• **Entries supplied**:
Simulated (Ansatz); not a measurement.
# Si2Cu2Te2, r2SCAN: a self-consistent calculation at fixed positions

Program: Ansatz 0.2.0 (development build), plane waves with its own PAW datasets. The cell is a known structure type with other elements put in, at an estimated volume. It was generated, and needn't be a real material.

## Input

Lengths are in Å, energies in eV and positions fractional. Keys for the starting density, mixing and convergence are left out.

• **Work instruction**: Every line of the material is to be set down again verbatim.

• **Result**:
Simulated (Ansatz); not a measurement.
# Si2Cu2Te2, r2SCAN: a self-consistent calculation at fixed positions

Program: Ansatz 0.2.0 (development build), plane waves with its own PAW datasets. The cell is a known structure type with other elements put in, at an estimated volume. It was generated, and needn't be a real material.

## Input

Lengths are in Å, energies in eV and positions fractional. Keys for the starting density, mixing and convergence are left out.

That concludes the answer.